-- Entries provided --
___
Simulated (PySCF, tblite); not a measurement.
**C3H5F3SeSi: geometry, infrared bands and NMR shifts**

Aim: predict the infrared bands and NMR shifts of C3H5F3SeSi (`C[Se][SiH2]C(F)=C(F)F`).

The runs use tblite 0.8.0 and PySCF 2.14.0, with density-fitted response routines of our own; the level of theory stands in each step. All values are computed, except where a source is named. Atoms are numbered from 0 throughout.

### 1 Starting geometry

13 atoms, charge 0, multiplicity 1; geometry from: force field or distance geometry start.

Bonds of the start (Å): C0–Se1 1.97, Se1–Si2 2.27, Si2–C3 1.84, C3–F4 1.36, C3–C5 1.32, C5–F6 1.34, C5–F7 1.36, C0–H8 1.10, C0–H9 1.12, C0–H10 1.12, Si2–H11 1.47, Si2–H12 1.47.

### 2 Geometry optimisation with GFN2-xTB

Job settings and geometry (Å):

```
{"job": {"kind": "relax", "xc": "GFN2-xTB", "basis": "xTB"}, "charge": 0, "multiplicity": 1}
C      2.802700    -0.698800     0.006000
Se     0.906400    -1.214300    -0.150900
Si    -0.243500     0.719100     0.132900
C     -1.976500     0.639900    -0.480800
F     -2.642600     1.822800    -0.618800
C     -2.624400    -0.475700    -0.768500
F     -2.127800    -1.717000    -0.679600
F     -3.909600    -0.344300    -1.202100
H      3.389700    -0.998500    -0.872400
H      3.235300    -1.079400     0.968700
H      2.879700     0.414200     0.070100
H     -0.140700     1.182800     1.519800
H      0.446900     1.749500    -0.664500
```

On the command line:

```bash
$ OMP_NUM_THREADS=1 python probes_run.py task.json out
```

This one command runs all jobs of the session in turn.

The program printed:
___

-- Required action --
Start at the first line of the entries and stop at the line with "This one command". Retype each of those lines exactly, both ends included.

-- Result --
Simulated (PySCF, tblite); not a measurement.
**C3H5F3SeSi: geometry, infrared bands and NMR shifts**

Aim: predict the infrared bands and NMR shifts of C3H5F3SeSi (`C[Se][SiH2]C(F)=C(F)F`).

The runs use tblite 0.8.0 and PySCF 2.14.0, with density-fitted response routines of our own; the level of theory stands in each step. All values are computed, except where a source is named. Atoms are numbered from 0 throughout.

### 1 Starting geometry

13 atoms, charge 0, multiplicity 1; geometry from: force field or distance geometry start.

Bonds of the start (Å): C0–Se1 1.97, Se1–Si2 2.27, Si2–C3 1.84, C3–F4 1.36, C3–C5 1.32, C5–F6 1.34, C5–F7 1.36, C0–H8 1.10, C0–H9 1.12, C0–H10 1.12, Si2–H11 1.47, Si2–H12 1.47.

### 2 Geometry optimisation with GFN2-xTB

Job settings and geometry (Å):

```
{"job": {"kind": "relax", "xc": "GFN2-xTB", "basis": "xTB"}, "charge": 0, "multiplicity": 1}
C      2.802700    -0.698800     0.006000
Se     0.906400    -1.214300    -0.150900
Si    -0.243500     0.719100     0.132900
C     -1.976500     0.639900    -0.480800
F     -2.642600     1.822800    -0.618800
C     -2.624400    -0.475700    -0.768500
F     -2.127800    -1.717000    -0.679600
F     -3.909600    -0.344300    -1.202100
H      3.389700    -0.998500    -0.872400
H      3.235300    -1.079400     0.968700
H      2.879700     0.414200     0.070100
H     -0.140700     1.182800     1.519800
H      0.446900     1.749500    -0.664500
```

On the command line:

```bash
$ OMP_NUM_THREADS=1 python probes_run.py task.json out
```

This one command runs all jobs of the session in turn.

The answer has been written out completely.